● Work item
As the lines appear below, please set them down exactly, starting at the first and finishing with the one containing "## 2. Ansatz: elastic constants, LDA".

** Opening Dataset excerpts block **

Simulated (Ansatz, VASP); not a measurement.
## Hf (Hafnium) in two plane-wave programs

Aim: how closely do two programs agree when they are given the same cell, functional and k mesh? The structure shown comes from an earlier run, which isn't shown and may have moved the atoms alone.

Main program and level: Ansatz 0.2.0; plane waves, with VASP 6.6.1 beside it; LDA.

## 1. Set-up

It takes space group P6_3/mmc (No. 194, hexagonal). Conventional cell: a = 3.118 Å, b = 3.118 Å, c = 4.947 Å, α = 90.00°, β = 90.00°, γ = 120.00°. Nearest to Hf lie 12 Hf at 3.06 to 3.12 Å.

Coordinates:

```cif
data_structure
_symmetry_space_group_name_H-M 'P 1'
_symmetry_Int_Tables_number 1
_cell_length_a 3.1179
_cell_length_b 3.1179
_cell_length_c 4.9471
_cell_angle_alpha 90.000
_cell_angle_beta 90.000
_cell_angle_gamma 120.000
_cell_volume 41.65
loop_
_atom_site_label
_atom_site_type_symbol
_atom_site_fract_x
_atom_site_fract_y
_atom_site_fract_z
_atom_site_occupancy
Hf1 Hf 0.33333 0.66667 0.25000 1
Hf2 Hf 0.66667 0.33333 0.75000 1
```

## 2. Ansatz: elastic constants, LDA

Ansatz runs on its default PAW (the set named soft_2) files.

** Closing Dataset excerpts block **

● Your response
Simulated (Ansatz, VASP); not a measurement.
## Hf (Hafnium) in two plane-wave programs

Aim: how closely do two programs agree when they are given the same cell, functional and k mesh? The structure shown comes from an earlier run, which isn't shown and may have moved the atoms alone.

Main program and level: Ansatz 0.2.0; plane waves, with VASP 6.6.1 beside it; LDA.

## 1. Set-up

It takes space group P6_3/mmc (No. 194, hexagonal). Conventional cell: a = 3.118 Å, b = 3.118 Å, c = 4.947 Å, α = 90.00°, β = 90.00°, γ = 120.00°. Nearest to Hf lie 12 Hf at 3.06 to 3.12 Å.

Coordinates:

```cif
data_structure
_symmetry_space_group_name_H-M 'P 1'
_symmetry_Int_Tables_number 1
_cell_length_a 3.1179
_cell_length_b 3.1179
_cell_length_c 4.9471
_cell_angle_alpha 90.000
_cell_angle_beta 90.000
_cell_angle_gamma 120.000
_cell_volume 41.65
loop_
_atom_site_label
_atom_site_type_symbol
_atom_site_fract_x
_atom_site_fract_y
_atom_site_fract_z
_atom_site_occupancy
Hf1 Hf 0.33333 0.66667 0.25000 1
Hf2 Hf 0.66667 0.33333 0.75000 1
```

## 2. Ansatz: elastic constants, LDA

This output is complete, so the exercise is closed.